* Exercise:
Return the lines from the start of the data through the line with "The structure was". Include both of those lines and no others.

* Data section:
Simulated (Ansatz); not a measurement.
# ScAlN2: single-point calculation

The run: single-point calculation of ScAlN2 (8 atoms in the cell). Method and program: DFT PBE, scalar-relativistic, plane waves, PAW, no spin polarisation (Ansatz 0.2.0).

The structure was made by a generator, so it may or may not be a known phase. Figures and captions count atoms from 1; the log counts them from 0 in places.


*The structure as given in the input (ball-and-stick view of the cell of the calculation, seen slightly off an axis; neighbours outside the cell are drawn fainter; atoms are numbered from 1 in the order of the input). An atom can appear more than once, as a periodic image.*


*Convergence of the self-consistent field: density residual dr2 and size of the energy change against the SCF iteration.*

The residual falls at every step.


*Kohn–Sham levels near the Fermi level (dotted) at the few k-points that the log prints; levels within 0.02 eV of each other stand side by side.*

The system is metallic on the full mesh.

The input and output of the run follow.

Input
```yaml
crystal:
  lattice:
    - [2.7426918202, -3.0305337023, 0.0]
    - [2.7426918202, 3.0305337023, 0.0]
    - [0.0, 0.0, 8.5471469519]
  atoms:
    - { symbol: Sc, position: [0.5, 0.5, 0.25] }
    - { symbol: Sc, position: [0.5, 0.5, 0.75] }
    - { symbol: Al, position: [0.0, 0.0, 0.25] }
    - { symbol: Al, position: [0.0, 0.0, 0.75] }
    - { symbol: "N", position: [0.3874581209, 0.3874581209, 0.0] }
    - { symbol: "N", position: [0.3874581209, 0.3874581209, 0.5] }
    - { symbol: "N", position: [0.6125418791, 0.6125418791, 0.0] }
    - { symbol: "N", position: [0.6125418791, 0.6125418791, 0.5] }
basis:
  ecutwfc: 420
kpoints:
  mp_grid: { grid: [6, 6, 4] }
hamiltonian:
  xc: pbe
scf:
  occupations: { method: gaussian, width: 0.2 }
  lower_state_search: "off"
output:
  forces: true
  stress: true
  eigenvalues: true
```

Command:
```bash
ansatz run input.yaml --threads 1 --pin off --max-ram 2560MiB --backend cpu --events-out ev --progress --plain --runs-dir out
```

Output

* Written reply:
Simulated (Ansatz); not a measurement.
# ScAlN2: single-point calculation

The run: single-point calculation of ScAlN2 (8 atoms in the cell). Method and program: DFT PBE, scalar-relativistic, plane waves, PAW, no spin polarisation (Ansatz 0.2.0).

The structure was made by a generator, so it may or may not be a known phase. Figures and captions count atoms from 1; the log counts them from 0 in places.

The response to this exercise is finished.